◆ Exercise data ◆
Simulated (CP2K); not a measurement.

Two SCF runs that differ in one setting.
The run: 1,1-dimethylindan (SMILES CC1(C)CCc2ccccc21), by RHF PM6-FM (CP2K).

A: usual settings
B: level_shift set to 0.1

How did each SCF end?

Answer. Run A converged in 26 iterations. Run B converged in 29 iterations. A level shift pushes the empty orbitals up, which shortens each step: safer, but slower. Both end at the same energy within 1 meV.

◆ Activity ◆
For this exercise, repeat each line of the listing exactly.

◆ Exercise response ◆
Simulated (CP2K); not a measurement.

Two SCF runs that differ in one setting.
The run: 1,1-dimethylindan (SMILES CC1(C)CCc2ccccc21), by RHF PM6-FM (CP2K).

A: usual settings
B: level_shift set to 0.1

How did each SCF end?

Answer. Run A converged in 26 iterations. Run B converged in 29 iterations. A level shift pushes the empty orbitals up, which shortens each step: safer, but slower. Both end at the same energy within 1 meV.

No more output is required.